*Work request*
Wherever the line with "# LiCuO2 (C2/m): one" sits in the listing below, transcribe from it up to and including the line with "Magnetic order typed: ferromagnetic.", exactly, and leave the remaining lines out.

────

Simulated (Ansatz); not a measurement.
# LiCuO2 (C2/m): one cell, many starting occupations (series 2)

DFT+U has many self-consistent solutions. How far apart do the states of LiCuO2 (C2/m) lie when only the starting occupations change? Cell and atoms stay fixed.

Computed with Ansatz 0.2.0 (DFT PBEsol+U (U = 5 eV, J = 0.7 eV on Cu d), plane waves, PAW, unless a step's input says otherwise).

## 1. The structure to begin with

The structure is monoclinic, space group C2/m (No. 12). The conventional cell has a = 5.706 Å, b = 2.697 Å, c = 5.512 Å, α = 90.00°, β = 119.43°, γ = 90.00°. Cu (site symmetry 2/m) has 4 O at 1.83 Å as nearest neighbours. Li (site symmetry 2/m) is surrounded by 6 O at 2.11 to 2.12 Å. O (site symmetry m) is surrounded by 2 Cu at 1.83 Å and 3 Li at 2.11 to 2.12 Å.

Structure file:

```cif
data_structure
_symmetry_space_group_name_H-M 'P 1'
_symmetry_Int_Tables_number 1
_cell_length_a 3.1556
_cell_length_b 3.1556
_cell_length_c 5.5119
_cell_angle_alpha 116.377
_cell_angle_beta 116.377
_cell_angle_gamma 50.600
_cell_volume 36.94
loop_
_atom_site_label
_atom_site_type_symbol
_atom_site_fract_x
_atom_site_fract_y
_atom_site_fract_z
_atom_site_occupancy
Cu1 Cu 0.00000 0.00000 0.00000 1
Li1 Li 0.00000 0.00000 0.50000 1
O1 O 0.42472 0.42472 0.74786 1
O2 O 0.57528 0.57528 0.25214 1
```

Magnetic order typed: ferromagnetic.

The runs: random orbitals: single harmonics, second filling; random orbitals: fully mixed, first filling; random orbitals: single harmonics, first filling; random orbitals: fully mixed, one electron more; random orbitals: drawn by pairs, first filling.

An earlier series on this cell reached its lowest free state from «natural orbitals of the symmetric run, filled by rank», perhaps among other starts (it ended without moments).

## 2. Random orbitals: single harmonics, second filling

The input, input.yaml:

────

*Task output*
# LiCuO2 (C2/m): one cell, many starting occupations (series 2)

DFT+U has many self-consistent solutions. How far apart do the states of LiCuO2 (C2/m) lie when only the starting occupations change? Cell and atoms stay fixed.

Computed with Ansatz 0.2.0 (DFT PBEsol+U (U = 5 eV, J = 0.7 eV on Cu d), plane waves, PAW, unless a step's input says otherwise).

## 1. The structure to begin with

The structure is monoclinic, space group C2/m (No. 12). The conventional cell has a = 5.706 Å, b = 2.697 Å, c = 5.512 Å, α = 90.00°, β = 119.43°, γ = 90.00°. Cu (site symmetry 2/m) has 4 O at 1.83 Å as nearest neighbours. Li (site symmetry 2/m) is surrounded by 6 O at 2.11 to 2.12 Å. O (site symmetry m) is surrounded by 2 Cu at 1.83 Å and 3 Li at 2.11 to 2.12 Å.

Structure file:

```cif
data_structure
_symmetry_space_group_name_H-M 'P 1'
_symmetry_Int_Tables_number 1
_cell_length_a 3.1556
_cell_length_b 3.1556
_cell_length_c 5.5119
_cell_angle_alpha 116.377
_cell_angle_beta 116.377
_cell_angle_gamma 50.600
_cell_volume 36.94
loop_
_atom_site_label
_atom_site_type_symbol
_atom_site_fract_x
_atom_site_fract_y
_atom_site_fract_z
_atom_site_occupancy
Cu1 Cu 0.00000 0.00000 0.00000 1
Li1 Li 0.00000 0.00000 0.50000 1
O1 O 0.42472 0.42472 0.74786 1
O2 O 0.57528 0.57528 0.25214 1
```

Magnetic order typed: ferromagnetic.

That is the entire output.